DATA FOR REVIEW =>
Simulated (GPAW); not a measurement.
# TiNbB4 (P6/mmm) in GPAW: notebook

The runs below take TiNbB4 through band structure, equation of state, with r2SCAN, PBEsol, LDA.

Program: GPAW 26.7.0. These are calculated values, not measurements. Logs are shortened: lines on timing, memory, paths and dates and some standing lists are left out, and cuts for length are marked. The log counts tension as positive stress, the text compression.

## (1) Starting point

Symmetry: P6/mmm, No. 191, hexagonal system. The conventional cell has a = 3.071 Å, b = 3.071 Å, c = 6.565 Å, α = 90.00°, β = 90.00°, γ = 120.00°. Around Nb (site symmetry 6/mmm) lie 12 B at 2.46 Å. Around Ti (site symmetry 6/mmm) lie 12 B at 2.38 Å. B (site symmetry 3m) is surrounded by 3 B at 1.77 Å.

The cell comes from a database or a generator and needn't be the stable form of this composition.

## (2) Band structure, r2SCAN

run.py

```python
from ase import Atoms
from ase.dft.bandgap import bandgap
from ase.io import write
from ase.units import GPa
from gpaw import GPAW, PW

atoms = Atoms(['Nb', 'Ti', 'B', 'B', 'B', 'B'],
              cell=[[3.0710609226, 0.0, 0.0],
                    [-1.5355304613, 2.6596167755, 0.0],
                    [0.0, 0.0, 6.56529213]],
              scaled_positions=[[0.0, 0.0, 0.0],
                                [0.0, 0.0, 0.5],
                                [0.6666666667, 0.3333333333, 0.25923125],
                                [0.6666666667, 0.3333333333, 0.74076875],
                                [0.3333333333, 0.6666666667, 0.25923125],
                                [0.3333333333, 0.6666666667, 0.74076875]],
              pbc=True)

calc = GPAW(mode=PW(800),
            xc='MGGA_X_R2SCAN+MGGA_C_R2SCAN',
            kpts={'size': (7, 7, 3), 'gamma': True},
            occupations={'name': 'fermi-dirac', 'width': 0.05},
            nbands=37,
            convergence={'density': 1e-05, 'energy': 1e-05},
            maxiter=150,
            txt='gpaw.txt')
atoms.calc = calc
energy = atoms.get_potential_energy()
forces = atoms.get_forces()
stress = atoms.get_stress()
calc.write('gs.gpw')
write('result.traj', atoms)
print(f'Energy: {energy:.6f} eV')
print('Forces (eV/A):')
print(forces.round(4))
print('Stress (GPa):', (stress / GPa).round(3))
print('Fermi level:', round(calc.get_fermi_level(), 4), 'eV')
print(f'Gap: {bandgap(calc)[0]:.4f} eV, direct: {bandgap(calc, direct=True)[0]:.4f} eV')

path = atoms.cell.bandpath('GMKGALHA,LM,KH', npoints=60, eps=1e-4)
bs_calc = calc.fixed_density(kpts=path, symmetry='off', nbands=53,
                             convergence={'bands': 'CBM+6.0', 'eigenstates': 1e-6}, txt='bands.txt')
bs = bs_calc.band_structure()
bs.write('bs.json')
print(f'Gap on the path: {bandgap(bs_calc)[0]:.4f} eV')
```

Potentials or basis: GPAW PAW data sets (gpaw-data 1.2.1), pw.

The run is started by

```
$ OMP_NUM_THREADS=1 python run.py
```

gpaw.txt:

ASSIGNMENT => Please transcribe the data above without changes, from its first line to its "The runs below" line, and leave out anything past that.

ANSWER AREA =>
Simulated (GPAW); not a measurement.
# TiNbB4 (P6/mmm) in GPAW: notebook

The runs below take TiNbB4 through band structure, equation of state, with r2SCAN, PBEsol, LDA.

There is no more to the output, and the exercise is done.